Work task
Nothing below is to be printed except the lines between the line holding "## (2) Geometry, PBEsol" and the line holding "A first try", inclusive, each exactly as it appears.

Data
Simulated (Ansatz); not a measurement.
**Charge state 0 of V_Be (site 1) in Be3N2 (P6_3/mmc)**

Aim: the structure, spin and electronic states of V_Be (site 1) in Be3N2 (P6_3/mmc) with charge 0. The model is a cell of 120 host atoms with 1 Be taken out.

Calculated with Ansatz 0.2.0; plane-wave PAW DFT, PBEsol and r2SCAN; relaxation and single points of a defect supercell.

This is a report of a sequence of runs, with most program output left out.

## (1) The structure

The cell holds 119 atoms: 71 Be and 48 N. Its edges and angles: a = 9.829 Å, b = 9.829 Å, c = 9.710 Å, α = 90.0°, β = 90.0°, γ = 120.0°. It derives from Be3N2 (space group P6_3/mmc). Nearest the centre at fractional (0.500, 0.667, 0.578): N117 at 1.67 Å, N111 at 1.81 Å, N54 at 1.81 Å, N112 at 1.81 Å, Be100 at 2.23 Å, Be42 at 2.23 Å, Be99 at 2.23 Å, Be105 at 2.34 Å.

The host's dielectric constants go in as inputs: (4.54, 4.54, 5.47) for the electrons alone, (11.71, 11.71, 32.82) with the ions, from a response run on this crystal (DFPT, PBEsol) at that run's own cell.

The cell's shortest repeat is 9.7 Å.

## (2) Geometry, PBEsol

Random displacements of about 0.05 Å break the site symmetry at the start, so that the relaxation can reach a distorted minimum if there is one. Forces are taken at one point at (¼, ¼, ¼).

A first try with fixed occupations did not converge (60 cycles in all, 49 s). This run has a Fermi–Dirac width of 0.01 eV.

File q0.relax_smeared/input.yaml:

Result
## (2) Geometry, PBEsol

Random displacements of about 0.05 Å break the site symmetry at the start, so that the relaxation can reach a distorted minimum if there is one. Forces are taken at one point at (¼, ¼, ¼).

A first try with fixed occupations did not converge (60 cycles in all, 49 s). This run has a Fermi–Dirac width of 0.01 eV.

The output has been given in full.